* [Work request] Each line from the beginning of the data below through the line containing "Program for the calculation: Psi4 1.11." should be repeated exactly, please.

* [Dataset]
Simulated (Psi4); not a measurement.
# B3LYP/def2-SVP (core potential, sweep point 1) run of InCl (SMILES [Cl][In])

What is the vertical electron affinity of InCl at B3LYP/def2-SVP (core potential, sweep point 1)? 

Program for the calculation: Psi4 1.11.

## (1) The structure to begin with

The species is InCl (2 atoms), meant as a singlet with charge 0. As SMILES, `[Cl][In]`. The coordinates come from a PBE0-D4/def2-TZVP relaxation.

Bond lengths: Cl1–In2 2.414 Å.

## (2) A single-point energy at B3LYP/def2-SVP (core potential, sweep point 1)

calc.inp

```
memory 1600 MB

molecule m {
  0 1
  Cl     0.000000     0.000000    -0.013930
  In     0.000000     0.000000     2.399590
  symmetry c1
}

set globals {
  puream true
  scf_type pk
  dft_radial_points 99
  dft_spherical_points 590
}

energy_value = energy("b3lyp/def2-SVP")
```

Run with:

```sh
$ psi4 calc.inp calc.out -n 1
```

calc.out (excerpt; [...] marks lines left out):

* [Reply]
Simulated (Psi4); not a measurement.
# B3LYP/def2-SVP (core potential, sweep point 1) run of InCl (SMILES [Cl][In])

What is the vertical electron affinity of InCl at B3LYP/def2-SVP (core potential, sweep point 1)? 

Program for the calculation: Psi4 1.11.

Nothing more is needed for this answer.